> Work request
In the listing below, find the line with "Feed: 1 mol", then repeat exactly every line from the top through that one.

=-=-=-=-=
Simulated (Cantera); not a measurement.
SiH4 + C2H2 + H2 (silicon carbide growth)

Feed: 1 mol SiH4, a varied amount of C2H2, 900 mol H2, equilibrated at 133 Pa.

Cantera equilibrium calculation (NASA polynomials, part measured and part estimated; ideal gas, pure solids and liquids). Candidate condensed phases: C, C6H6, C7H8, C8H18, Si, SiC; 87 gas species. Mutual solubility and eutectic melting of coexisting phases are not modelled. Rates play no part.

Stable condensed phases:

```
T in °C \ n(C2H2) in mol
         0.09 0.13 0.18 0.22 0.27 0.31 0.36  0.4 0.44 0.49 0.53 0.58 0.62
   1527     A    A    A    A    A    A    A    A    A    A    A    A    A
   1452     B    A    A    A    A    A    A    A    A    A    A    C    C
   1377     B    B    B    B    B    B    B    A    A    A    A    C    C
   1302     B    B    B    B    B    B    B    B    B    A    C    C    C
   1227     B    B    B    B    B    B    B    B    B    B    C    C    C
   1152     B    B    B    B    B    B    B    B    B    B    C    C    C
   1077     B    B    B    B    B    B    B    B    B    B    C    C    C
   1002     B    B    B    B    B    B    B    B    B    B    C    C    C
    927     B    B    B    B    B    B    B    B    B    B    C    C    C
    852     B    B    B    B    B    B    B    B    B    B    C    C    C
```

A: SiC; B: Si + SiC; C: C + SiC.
=-=-=-=-=

> Task solution
Simulated (Cantera); not a measurement.
SiH4 + C2H2 + H2 (silicon carbide growth)

Feed: 1 mol SiH4, a varied amount of C2H2, 900 mol H2, equilibrated at 133 Pa.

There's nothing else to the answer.